Work item:
Every single entry that follows is to be retyped exactly.

Provided material:
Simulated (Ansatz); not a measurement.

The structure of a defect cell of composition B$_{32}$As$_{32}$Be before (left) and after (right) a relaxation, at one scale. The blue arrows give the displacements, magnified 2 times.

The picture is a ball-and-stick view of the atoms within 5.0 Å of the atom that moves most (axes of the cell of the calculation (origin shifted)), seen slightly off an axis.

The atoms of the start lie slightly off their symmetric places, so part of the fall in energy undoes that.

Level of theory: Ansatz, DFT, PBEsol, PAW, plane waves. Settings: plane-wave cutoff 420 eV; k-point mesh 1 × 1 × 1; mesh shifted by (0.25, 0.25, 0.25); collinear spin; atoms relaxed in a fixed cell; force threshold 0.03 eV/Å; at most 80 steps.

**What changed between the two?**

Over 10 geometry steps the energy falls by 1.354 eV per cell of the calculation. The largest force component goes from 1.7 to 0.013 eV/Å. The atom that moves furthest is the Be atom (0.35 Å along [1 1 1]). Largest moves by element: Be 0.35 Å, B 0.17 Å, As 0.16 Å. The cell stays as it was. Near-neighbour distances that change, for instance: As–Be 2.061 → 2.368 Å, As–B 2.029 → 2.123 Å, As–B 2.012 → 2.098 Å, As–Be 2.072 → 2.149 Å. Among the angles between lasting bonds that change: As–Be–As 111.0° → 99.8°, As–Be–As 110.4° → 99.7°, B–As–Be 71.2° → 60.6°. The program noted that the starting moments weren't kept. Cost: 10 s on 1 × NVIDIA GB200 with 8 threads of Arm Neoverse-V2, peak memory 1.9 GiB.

Written response:
Simulated (Ansatz); not a measurement.

The structure of a defect cell of composition B$_{32}$As$_{32}$Be before (left) and after (right) a relaxation, at one scale. The blue arrows give the displacements, magnified 2 times.

The picture is a ball-and-stick view of the atoms within 5.0 Å of the atom that moves most (axes of the cell of the calculation (origin shifted)), seen slightly off an axis.

The atoms of the start lie slightly off their symmetric places, so part of the fall in energy undoes that.

Level of theory: Ansatz, DFT, PBEsol, PAW, plane waves. Settings: plane-wave cutoff 420 eV; k-point mesh 1 × 1 × 1; mesh shifted by (0.25, 0.25, 0.25); collinear spin; atoms relaxed in a fixed cell; force threshold 0.03 eV/Å; at most 80 steps.

**What changed between the two?**

Over 10 geometry steps the energy falls by 1.354 eV per cell of the calculation. The largest force component goes from 1.7 to 0.013 eV/Å. The atom that moves furthest is the Be atom (0.35 Å along [1 1 1]). Largest moves by element: Be 0.35 Å, B 0.17 Å, As 0.16 Å. The cell stays as it was. Near-neighbour distances that change, for instance: As–Be 2.061 → 2.368 Å, As–B 2.029 → 2.123 Å, As–B 2.012 → 2.098 Å, As–Be 2.072 → 2.149 Å. Among the angles between lasting bonds that change: As–Be–As 111.0° → 99.8°, As–Be–As 110.4° → 99.7°, B–As–Be 71.2° → 60.6°. The program noted that the starting moments weren't kept. Cost: 10 s on 1 × NVIDIA GB200 with 8 threads of Arm Neoverse-V2, peak memory 1.9 GiB.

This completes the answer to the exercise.